◆ **Record set**:
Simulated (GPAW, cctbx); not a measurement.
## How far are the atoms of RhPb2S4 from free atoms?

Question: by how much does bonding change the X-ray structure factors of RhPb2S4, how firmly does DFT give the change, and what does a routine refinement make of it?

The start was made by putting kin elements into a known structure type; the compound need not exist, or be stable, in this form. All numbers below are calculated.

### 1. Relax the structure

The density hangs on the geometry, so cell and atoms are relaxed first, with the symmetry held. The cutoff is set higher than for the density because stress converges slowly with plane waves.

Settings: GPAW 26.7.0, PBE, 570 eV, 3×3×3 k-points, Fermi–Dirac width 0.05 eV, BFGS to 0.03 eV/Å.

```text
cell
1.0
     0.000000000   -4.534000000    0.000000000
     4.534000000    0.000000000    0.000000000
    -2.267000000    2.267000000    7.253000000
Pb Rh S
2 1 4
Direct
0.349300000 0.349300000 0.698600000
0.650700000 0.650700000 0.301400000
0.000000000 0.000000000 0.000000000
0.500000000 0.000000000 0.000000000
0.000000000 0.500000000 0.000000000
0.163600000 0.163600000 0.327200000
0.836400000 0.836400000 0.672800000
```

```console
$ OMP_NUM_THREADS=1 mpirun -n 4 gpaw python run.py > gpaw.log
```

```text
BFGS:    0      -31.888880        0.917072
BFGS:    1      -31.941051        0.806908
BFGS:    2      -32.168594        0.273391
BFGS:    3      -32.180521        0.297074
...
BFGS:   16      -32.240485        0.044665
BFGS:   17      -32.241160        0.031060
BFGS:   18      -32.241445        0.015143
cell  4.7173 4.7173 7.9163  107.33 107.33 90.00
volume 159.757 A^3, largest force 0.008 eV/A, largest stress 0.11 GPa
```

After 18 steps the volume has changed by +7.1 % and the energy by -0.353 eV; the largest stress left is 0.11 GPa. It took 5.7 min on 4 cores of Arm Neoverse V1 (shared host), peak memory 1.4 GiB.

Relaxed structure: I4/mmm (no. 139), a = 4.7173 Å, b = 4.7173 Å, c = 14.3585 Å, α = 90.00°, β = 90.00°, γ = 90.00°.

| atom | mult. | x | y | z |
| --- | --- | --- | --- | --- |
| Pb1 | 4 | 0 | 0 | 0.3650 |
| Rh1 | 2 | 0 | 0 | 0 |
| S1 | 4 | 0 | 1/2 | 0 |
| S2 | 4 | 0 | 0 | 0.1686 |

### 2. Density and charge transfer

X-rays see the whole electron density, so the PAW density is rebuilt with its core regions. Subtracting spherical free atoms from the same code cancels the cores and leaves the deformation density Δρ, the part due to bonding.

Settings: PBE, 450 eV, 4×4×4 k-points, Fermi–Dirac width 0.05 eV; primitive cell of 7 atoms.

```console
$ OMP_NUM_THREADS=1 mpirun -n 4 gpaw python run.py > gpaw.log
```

◆ **Requirement**:
Your output is to be the lines of the listing, exact and complete, starting at the first and ending with the line that contains "## How far are".

◆ **Written answer**:
Simulated (GPAW, cctbx); not a measurement.
## How far are the atoms of RhPb2S4 from free atoms?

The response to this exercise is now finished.